> **Work task**: Please return only the lines from the one holding "VASP | Ansatz |" through the one holding "waves, PAW |", exactly as they appear in the records below, both ends included.

[Input data]

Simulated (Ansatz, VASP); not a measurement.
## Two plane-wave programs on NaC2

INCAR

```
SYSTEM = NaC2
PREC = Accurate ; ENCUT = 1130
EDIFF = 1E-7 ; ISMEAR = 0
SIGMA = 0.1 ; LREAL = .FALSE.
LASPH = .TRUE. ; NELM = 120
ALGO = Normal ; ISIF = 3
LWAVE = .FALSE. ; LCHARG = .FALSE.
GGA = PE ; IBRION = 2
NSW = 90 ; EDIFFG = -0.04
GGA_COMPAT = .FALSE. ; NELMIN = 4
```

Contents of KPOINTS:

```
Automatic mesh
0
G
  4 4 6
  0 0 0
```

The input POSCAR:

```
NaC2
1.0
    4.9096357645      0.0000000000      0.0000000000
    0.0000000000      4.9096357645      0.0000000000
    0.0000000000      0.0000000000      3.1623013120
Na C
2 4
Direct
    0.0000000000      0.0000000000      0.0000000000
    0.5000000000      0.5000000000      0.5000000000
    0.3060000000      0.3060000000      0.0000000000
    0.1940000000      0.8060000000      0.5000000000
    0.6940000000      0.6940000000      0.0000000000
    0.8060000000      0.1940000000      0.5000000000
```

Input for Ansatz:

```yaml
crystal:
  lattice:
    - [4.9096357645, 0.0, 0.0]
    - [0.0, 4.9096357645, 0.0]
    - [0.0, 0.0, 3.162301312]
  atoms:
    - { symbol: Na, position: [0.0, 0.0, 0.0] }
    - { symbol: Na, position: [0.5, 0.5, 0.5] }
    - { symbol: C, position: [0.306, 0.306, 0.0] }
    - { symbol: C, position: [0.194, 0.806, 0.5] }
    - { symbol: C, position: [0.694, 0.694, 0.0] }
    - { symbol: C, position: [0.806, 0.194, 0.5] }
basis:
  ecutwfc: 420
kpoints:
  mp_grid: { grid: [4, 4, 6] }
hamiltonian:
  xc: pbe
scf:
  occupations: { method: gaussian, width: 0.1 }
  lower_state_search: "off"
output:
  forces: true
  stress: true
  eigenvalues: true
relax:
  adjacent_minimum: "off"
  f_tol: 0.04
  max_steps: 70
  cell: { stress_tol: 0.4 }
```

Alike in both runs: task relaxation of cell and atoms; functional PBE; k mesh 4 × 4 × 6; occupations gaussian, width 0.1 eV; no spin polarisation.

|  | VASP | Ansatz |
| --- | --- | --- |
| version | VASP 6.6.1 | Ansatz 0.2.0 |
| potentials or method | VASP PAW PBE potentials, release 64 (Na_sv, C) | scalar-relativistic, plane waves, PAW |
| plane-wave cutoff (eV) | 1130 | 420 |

[/Input data]

> **Your solution**:
|  | VASP | Ansatz |
| --- | --- | --- |
| version | VASP 6.6.1 | Ansatz 0.2.0 |
| potentials or method | VASP PAW PBE potentials, release 64 (Na_sv, C) | scalar-relativistic, plane waves, PAW |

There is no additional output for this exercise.